Work instruction ::
Write out each line of the material below once more, exactly as it appears.

[Entries provided]
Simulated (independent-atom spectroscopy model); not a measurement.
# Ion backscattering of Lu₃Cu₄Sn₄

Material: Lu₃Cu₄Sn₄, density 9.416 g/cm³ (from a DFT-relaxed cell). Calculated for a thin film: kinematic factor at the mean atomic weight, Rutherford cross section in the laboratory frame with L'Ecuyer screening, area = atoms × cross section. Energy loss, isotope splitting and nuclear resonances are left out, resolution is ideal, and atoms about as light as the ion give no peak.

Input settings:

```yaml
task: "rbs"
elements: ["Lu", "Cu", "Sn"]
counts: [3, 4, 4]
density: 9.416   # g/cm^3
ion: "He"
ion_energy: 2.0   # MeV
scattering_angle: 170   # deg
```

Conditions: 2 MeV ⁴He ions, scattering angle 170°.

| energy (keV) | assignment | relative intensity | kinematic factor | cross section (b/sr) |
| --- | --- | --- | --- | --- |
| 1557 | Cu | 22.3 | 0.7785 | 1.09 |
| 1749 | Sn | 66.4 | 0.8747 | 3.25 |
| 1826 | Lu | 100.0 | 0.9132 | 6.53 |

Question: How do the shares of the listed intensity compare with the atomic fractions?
[/Entries provided]

Your response ::
Simulated (independent-atom spectroscopy model); not a measurement.
# Ion backscattering of Lu₃Cu₄Sn₄

Material: Lu₃Cu₄Sn₄, density 9.416 g/cm³ (from a DFT-relaxed cell). Calculated for a thin film: kinematic factor at the mean atomic weight, Rutherford cross section in the laboratory frame with L'Ecuyer screening, area = atoms × cross section. Energy loss, isotope splitting and nuclear resonances are left out, resolution is ideal, and atoms about as light as the ion give no peak.

Input settings:

```yaml
task: "rbs"
elements: ["Lu", "Cu", "Sn"]
counts: [3, 4, 4]
density: 9.416   # g/cm^3
ion: "He"
ion_energy: 2.0   # MeV
scattering_angle: 170   # deg
```

Conditions: 2 MeV ⁴He ions, scattering angle 170°.

| energy (keV) | assignment | relative intensity | kinematic factor | cross section (b/sr) |
| --- | --- | --- | --- | --- |
| 1557 | Cu | 22.3 | 0.7785 | 1.09 |
| 1749 | Sn | 66.4 | 0.8747 | 3.25 |
| 1826 | Lu | 100.0 | 0.9132 | 6.53 |

Question: How do the shares of the listed intensity compare with the atomic fractions?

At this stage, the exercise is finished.